WORK INSTRUCTION: Your output must be a faithful copy of the listing underneath.

=== Begin Enclosure ===

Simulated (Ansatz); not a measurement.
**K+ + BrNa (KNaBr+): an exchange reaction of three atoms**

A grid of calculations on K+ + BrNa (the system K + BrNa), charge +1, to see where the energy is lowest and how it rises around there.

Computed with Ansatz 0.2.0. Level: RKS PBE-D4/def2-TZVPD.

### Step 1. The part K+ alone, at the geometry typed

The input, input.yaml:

=== End Enclosure ===

TASK OUTPUT:
Simulated (Ansatz); not a measurement.
**K+ + BrNa (KNaBr+): an exchange reaction of three atoms**

A grid of calculations on K+ + BrNa (the system K + BrNa), charge +1, to see where the energy is lowest and how it rises around there.

Computed with Ansatz 0.2.0. Level: RKS PBE-D4/def2-TZVPD.

### Step 1. The part K+ alone, at the geometry typed

The input, input.yaml:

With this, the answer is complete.